• Requirement
All of the entries below are to be retyped exactly.

• Extracted material
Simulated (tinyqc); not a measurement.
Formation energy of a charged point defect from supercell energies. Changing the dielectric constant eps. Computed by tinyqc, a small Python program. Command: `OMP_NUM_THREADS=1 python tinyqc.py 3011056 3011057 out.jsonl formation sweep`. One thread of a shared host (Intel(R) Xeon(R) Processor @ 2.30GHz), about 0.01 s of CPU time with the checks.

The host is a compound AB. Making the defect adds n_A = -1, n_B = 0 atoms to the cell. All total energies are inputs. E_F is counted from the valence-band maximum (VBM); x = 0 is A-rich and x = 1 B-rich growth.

• Your response
Simulated (tinyqc); not a measurement.
Formation energy of a charged point defect from supercell energies. Changing the dielectric constant eps. Computed by tinyqc, a small Python program. Command: `OMP_NUM_THREADS=1 python tinyqc.py 3011056 3011057 out.jsonl formation sweep`. One thread of a shared host (Intel(R) Xeon(R) Processor @ 2.30GHz), about 0.01 s of CPU time with the checks.

The host is a compound AB. Making the defect adds n_A = -1, n_B = 0 atoms to the cell. All total energies are inputs. E_F is counted from the valence-band maximum (VBM); x = 0 is A-rich and x = 1 B-rich growth.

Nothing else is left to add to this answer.